• PROVIDED MATERIAL
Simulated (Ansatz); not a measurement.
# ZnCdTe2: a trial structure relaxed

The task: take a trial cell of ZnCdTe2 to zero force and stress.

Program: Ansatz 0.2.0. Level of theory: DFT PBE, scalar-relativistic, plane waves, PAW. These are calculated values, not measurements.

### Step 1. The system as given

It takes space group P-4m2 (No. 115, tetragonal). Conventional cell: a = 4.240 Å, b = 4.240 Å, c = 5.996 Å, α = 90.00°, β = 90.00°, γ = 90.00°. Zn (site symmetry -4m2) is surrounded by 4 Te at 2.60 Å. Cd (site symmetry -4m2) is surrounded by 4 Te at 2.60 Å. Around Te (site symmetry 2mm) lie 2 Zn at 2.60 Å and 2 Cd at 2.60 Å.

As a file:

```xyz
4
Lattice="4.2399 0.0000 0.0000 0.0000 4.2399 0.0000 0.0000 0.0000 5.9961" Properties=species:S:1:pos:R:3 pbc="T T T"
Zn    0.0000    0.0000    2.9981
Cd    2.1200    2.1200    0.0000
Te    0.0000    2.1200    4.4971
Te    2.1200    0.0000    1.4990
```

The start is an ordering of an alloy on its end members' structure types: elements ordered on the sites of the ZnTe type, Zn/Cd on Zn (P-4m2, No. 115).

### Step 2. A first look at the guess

• WORK REQUEST
Each line of the listing should be echoed back exactly.

• ANSWER SECTION
Simulated (Ansatz); not a measurement.
# ZnCdTe2: a trial structure relaxed

The task: take a trial cell of ZnCdTe2 to zero force and stress.

Program: Ansatz 0.2.0. Level of theory: DFT PBE, scalar-relativistic, plane waves, PAW. These are calculated values, not measurements.

### Step 1. The system as given

It takes space group P-4m2 (No. 115, tetragonal). Conventional cell: a = 4.240 Å, b = 4.240 Å, c = 5.996 Å, α = 90.00°, β = 90.00°, γ = 90.00°. Zn (site symmetry -4m2) is surrounded by 4 Te at 2.60 Å. Cd (site symmetry -4m2) is surrounded by 4 Te at 2.60 Å. Around Te (site symmetry 2mm) lie 2 Zn at 2.60 Å and 2 Cd at 2.60 Å.

As a file:

```xyz
4
Lattice="4.2399 0.0000 0.0000 0.0000 4.2399 0.0000 0.0000 0.0000 5.9961" Properties=species:S:1:pos:R:3 pbc="T T T"
Zn    0.0000    0.0000    2.9981
Cd    2.1200    2.1200    0.0000
Te    0.0000    2.1200    4.4971
Te    2.1200    0.0000    1.4990
```

The start is an ordering of an alloy on its end members' structure types: elements ordered on the sites of the ZnTe type, Zn/Cd on Zn (P-4m2, No. 115).

### Step 2. A first look at the guess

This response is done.